WORK ORDER: The listing below is to be transcribed exactly.

[DATA FOR REVIEW — start]

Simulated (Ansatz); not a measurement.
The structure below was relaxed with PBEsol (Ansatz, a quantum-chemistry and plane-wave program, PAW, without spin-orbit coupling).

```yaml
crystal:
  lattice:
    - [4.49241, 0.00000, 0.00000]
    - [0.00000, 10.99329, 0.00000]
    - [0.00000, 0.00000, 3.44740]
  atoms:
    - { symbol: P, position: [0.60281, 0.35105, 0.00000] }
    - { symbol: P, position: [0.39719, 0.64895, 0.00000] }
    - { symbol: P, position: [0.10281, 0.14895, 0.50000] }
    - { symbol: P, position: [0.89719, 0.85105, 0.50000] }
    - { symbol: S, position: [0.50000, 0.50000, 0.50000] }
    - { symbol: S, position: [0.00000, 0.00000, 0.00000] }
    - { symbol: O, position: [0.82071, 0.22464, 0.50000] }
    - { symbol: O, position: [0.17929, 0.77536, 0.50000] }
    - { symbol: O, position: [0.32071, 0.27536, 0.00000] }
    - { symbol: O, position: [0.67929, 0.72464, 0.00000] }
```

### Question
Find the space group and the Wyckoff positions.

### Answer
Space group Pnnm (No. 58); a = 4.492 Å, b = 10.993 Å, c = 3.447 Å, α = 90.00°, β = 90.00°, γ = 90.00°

[DATA FOR REVIEW — finish]

SOLUTION:
Simulated (Ansatz); not a measurement.
The structure below was relaxed with PBEsol (Ansatz, a quantum-chemistry and plane-wave program, PAW, without spin-orbit coupling).

```yaml
crystal:
  lattice:
    - [4.49241, 0.00000, 0.00000]
    - [0.00000, 10.99329, 0.00000]
    - [0.00000, 0.00000, 3.44740]
  atoms:
    - { symbol: P, position: [0.60281, 0.35105, 0.00000] }
    - { symbol: P, position: [0.39719, 0.64895, 0.00000] }
    - { symbol: P, position: [0.10281, 0.14895, 0.50000] }
    - { symbol: P, position: [0.89719, 0.85105, 0.50000] }
    - { symbol: S, position: [0.50000, 0.50000, 0.50000] }
    - { symbol: S, position: [0.00000, 0.00000, 0.00000] }
    - { symbol: O, position: [0.82071, 0.22464, 0.50000] }
    - { symbol: O, position: [0.17929, 0.77536, 0.50000] }
    - { symbol: O, position: [0.32071, 0.27536, 0.00000] }
    - { symbol: O, position: [0.67929, 0.72464, 0.00000] }
```

### Question
Find the space group and the Wyckoff positions.

### Answer
Space group Pnnm (No. 58); a = 4.492 Å, b = 10.993 Å, c = 3.447 Å, α = 90.00°, β = 90.00°, γ = 90.00°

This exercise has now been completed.